■ **Assigned task**:
From the first line of the entries below, reproduce everything exactly through the line with "With PBEsol+SOC at", and nothing more.

Supplied material START

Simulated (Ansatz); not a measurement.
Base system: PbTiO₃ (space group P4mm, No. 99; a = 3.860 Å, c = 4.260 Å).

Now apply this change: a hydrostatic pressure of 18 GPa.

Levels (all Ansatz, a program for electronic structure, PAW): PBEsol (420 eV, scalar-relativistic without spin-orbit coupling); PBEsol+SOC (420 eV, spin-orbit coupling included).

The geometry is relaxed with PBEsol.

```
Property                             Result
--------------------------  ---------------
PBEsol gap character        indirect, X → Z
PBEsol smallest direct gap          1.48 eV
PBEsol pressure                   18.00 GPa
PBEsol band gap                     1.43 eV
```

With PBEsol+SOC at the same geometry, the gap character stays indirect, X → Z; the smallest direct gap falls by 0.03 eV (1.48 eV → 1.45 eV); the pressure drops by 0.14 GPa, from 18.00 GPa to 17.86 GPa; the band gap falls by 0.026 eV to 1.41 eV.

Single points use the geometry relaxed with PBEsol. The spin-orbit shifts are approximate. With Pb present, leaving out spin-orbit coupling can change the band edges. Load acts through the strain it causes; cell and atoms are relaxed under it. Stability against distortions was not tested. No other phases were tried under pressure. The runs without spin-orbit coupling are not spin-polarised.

Supplied material END

■ **Exercise result**:
Simulated (Ansatz); not a measurement.
Base system: PbTiO₃ (space group P4mm, No. 99; a = 3.860 Å, c = 4.260 Å).

Now apply this change: a hydrostatic pressure of 18 GPa.

Levels (all Ansatz, a program for electronic structure, PAW): PBEsol (420 eV, scalar-relativistic without spin-orbit coupling); PBEsol+SOC (420 eV, spin-orbit coupling included).

The geometry is relaxed with PBEsol.

```
Property                             Result
--------------------------  ---------------
PBEsol gap character        indirect, X → Z
PBEsol smallest direct gap          1.48 eV
PBEsol pressure                   18.00 GPa
PBEsol band gap                     1.43 eV
```

With PBEsol+SOC at the same geometry, the gap character stays indirect, X → Z; the smallest direct gap falls by 0.03 eV (1.48 eV → 1.45 eV); the pressure drops by 0.14 GPa, from 18.00 GPa to 17.86 GPa; the band gap falls by 0.026 eV to 1.41 eV.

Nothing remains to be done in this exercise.